Word for word, print every entry below.

# ENTRIES PROVIDED
══════
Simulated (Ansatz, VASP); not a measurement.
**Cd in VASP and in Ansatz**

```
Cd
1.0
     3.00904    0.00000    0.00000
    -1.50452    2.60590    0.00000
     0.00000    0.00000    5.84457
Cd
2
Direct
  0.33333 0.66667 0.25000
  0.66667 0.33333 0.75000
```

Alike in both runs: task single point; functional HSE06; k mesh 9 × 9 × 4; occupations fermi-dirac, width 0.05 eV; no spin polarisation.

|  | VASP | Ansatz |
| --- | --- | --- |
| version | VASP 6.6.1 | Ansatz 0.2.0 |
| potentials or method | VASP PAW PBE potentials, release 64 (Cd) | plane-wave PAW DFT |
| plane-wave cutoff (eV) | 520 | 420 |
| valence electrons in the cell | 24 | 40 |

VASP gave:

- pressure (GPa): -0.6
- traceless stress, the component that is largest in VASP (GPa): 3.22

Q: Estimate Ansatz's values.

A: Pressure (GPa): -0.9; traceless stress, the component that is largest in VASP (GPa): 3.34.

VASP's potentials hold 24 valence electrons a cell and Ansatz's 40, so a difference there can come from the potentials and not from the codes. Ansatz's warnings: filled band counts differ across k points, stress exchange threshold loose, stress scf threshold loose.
══════

# EXERCISE ANSWER
Simulated (Ansatz, VASP); not a measurement.
**Cd in VASP and in Ansatz**

```
Cd
1.0
     3.00904    0.00000    0.00000
    -1.50452    2.60590    0.00000
     0.00000    0.00000    5.84457
Cd
2
Direct
  0.33333 0.66667 0.25000
  0.66667 0.33333 0.75000
```

Alike in both runs: task single point; functional HSE06; k mesh 9 × 9 × 4; occupations fermi-dirac, width 0.05 eV; no spin polarisation.

|  | VASP | Ansatz |
| --- | --- | --- |
| version | VASP 6.6.1 | Ansatz 0.2.0 |
| potentials or method | VASP PAW PBE potentials, release 64 (Cd) | plane-wave PAW DFT |
| plane-wave cutoff (eV) | 520 | 420 |
| valence electrons in the cell | 24 | 40 |

VASP gave:

- pressure (GPa): -0.6
- traceless stress, the component that is largest in VASP (GPa): 3.22

Q: Estimate Ansatz's values.

A: Pressure (GPa): -0.9; traceless stress, the component that is largest in VASP (GPa): 3.34.

VASP's potentials hold 24 valence electrons a cell and Ansatz's 40, so a difference there can come from the potentials and not from the codes. Ansatz's warnings: filled band counts differ across k points, stress exchange threshold loose, stress scf threshold loose.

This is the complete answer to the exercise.